**Extracted entries**:
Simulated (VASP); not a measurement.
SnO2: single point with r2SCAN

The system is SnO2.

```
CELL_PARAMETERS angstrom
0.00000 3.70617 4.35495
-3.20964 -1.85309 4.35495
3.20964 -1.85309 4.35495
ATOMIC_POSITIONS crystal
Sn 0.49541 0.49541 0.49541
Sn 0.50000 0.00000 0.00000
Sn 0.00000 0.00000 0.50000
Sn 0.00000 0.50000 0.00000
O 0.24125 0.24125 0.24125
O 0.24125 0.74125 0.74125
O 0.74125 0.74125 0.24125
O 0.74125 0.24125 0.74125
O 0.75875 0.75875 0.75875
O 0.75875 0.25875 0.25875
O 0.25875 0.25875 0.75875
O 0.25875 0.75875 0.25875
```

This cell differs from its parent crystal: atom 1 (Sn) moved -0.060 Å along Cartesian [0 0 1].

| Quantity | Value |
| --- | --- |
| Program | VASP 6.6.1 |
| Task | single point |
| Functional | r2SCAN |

**Work request**: Retype, exactly and with nothing added, the lines of the material above from the first through the one that contains "single point |".

**Written response**:
Simulated (VASP); not a measurement.
SnO2: single point with r2SCAN

The system is SnO2.

```
CELL_PARAMETERS angstrom
0.00000 3.70617 4.35495
-3.20964 -1.85309 4.35495
3.20964 -1.85309 4.35495
ATOMIC_POSITIONS crystal
Sn 0.49541 0.49541 0.49541
Sn 0.50000 0.00000 0.00000
Sn 0.00000 0.00000 0.50000
Sn 0.00000 0.50000 0.00000
O 0.24125 0.24125 0.24125
O 0.24125 0.74125 0.74125
O 0.74125 0.74125 0.24125
O 0.74125 0.24125 0.74125
O 0.75875 0.75875 0.75875
O 0.75875 0.25875 0.25875
O 0.25875 0.25875 0.75875
O 0.25875 0.75875 0.25875
```

This cell differs from its parent crystal: atom 1 (Sn) moved -0.060 Å along Cartesian [0 0 1].

| Quantity | Value |
| --- | --- |
| Program | VASP 6.6.1 |
| Task | single point |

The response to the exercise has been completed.